- [LISTED ENTRIES]
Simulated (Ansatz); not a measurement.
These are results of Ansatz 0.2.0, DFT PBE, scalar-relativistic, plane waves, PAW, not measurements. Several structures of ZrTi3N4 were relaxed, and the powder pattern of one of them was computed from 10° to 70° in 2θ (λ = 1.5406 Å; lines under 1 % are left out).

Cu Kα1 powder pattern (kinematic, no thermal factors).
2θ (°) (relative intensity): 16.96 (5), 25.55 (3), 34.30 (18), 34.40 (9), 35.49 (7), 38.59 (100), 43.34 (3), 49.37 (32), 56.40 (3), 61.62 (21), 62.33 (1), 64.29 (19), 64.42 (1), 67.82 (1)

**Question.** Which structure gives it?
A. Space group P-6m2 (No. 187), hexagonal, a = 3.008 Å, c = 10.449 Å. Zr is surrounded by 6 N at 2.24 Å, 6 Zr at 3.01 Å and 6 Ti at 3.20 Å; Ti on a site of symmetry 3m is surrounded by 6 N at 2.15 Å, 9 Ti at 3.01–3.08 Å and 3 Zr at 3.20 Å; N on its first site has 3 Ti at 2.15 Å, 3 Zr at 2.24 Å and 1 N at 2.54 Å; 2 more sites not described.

- [TASK ITEM] Go through the data above from its first line and copy each line exactly, stopping once the line with "Cu Kα1 powder" has been copied.

- [EXERCISE RESPONSE]
Simulated (Ansatz); not a measurement.
These are results of Ansatz 0.2.0, DFT PBE, scalar-relativistic, plane waves, PAW, not measurements. Several structures of ZrTi3N4 were relaxed, and the powder pattern of one of them was computed from 10° to 70° in 2θ (λ = 1.5406 Å; lines under 1 % are left out).

Cu Kα1 powder pattern (kinematic, no thermal factors).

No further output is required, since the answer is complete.